• **Material shown**:
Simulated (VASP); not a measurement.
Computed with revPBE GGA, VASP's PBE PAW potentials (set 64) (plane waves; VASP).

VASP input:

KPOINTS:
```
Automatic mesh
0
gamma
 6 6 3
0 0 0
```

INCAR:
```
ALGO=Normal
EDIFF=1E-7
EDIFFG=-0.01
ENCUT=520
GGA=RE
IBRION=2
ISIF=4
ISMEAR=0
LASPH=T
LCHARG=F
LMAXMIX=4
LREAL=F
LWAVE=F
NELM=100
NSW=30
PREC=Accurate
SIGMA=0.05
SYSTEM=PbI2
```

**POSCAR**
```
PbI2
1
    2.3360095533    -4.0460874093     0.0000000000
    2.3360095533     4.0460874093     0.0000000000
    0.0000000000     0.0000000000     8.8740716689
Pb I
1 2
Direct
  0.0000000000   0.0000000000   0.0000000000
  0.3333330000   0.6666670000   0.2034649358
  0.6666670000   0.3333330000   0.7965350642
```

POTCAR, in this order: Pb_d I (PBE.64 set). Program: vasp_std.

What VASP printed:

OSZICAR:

• **Work instruction**:
Output the data above without altering a line.

• **Answer area**:
Simulated (VASP); not a measurement.
Computed with revPBE GGA, VASP's PBE PAW potentials (set 64) (plane waves; VASP).

VASP input:

KPOINTS:
```
Automatic mesh
0
gamma
 6 6 3
0 0 0
```

INCAR:
```
ALGO=Normal
EDIFF=1E-7
EDIFFG=-0.01
ENCUT=520
GGA=RE
IBRION=2
ISIF=4
ISMEAR=0
LASPH=T
LCHARG=F
LMAXMIX=4
LREAL=F
LWAVE=F
NELM=100
NSW=30
PREC=Accurate
SIGMA=0.05
SYSTEM=PbI2
```

**POSCAR**
```
PbI2
1
    2.3360095533    -4.0460874093     0.0000000000
    2.3360095533     4.0460874093     0.0000000000
    0.0000000000     0.0000000000     8.8740716689
Pb I
1 2
Direct
  0.0000000000   0.0000000000   0.0000000000
  0.3333330000   0.6666670000   0.2034649358
  0.6666670000   0.3333330000   0.7965350642
```

POTCAR, in this order: Pb_d I (PBE.64 set). Program: vasp_std.

What VASP printed:

OSZICAR:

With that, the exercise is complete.